▸ Records supplied:

■ ■ ■

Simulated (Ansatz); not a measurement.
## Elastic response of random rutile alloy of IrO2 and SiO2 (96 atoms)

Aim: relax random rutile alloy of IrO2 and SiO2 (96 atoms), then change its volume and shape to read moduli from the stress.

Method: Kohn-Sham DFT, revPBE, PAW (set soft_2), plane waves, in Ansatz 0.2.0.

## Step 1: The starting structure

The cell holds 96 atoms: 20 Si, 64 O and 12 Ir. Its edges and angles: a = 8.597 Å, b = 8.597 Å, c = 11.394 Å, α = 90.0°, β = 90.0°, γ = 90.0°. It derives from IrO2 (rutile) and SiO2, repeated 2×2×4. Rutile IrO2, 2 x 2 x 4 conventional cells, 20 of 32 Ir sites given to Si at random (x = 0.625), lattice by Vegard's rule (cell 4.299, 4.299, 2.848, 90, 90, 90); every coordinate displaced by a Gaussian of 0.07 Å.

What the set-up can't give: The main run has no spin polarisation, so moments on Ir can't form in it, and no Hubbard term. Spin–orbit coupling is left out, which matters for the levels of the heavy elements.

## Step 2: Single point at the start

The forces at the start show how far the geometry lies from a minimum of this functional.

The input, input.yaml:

■ ■ ■

▸ Task item: Out of the listing above, reproduce exactly the lines from the one with "## Elastic response" up to and including the one with "The forces at".

▸ Worked solution:
## Elastic response of random rutile alloy of IrO2 and SiO2 (96 atoms)

Aim: relax random rutile alloy of IrO2 and SiO2 (96 atoms), then change its volume and shape to read moduli from the stress.

Method: Kohn-Sham DFT, revPBE, PAW (set soft_2), plane waves, in Ansatz 0.2.0.

## Step 1: The starting structure

The cell holds 96 atoms: 20 Si, 64 O and 12 Ir. Its edges and angles: a = 8.597 Å, b = 8.597 Å, c = 11.394 Å, α = 90.0°, β = 90.0°, γ = 90.0°. It derives from IrO2 (rutile) and SiO2, repeated 2×2×4. Rutile IrO2, 2 x 2 x 4 conventional cells, 20 of 32 Ir sites given to Si at random (x = 0.625), lattice by Vegard's rule (cell 4.299, 4.299, 2.848, 90, 90, 90); every coordinate displaced by a Gaussian of 0.07 Å.

What the set-up can't give: The main run has no spin polarisation, so moments on Ir can't form in it, and no Hubbard term. Spin–orbit coupling is left out, which matters for the levels of the heavy elements.

## Step 2: Single point at the start

The forces at the start show how far the geometry lies from a minimum of this functional.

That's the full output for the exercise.